▽
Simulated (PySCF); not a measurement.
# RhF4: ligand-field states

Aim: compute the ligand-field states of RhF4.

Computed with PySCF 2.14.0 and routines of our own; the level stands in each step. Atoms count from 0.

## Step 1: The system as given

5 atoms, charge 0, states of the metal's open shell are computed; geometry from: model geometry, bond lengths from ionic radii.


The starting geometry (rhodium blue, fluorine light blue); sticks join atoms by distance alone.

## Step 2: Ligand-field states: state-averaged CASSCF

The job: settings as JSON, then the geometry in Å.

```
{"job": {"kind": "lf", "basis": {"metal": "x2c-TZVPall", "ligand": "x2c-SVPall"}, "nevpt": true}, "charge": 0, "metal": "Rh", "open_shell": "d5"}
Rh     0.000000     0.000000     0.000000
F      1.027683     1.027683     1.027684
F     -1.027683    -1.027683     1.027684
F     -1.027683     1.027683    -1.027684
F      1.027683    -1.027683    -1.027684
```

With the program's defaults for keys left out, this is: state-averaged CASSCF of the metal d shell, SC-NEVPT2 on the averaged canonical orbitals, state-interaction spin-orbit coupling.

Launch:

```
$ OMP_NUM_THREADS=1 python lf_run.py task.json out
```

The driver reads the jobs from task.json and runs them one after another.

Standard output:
△

**ACTION ITEM:** Copy out the entries above exactly as given, starting at the top and ending with the line containing "## Step 1: The system as given"; include both and nothing more.

**RESPONSE AREA:**
Simulated (PySCF); not a measurement.
# RhF4: ligand-field states

Aim: compute the ligand-field states of RhF4.

Computed with PySCF 2.14.0 and routines of our own; the level stands in each step. Atoms count from 0.

## Step 1: The system as given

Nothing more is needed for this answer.